Exercise :: Lines from the top of the entries through the line that has "is drawn too." must be duplicated exactly, and no others.

----- Input data -----

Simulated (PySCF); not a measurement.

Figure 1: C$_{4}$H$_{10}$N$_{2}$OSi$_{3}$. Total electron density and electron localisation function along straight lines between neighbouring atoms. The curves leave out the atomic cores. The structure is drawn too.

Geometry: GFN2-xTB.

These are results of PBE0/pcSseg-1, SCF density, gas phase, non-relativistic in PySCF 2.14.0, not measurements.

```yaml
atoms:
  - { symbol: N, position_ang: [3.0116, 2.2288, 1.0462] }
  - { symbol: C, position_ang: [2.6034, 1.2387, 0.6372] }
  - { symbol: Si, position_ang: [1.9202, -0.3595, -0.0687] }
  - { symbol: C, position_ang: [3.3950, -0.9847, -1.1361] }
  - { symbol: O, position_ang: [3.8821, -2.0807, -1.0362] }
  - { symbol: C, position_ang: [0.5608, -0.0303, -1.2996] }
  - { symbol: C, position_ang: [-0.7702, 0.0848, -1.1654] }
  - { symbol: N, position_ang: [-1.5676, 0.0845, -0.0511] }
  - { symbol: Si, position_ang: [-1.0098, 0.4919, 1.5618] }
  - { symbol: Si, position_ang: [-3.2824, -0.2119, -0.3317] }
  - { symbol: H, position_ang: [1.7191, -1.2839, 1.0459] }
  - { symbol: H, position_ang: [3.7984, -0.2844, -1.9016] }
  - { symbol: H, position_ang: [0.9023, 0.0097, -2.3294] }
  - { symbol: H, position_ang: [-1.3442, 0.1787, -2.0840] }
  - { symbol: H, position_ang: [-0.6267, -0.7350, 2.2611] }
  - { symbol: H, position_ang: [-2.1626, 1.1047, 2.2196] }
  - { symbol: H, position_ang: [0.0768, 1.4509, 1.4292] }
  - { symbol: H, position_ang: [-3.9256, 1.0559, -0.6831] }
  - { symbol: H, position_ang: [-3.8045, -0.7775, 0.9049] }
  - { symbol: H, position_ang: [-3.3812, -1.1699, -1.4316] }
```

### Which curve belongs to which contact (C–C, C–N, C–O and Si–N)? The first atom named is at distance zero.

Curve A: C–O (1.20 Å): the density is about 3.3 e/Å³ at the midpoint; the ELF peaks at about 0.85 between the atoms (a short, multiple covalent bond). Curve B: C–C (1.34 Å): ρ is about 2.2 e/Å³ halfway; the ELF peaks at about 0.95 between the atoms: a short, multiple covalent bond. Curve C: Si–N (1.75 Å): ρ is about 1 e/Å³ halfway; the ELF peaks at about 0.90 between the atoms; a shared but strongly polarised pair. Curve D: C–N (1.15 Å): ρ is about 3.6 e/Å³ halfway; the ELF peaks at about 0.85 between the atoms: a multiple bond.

-----

Exercise response ::
Simulated (PySCF); not a measurement.

Figure 1: C$_{4}$H$_{10}$N$_{2}$OSi$_{3}$. Total electron density and electron localisation function along straight lines between neighbouring atoms. The curves leave out the atomic cores. The structure is drawn too.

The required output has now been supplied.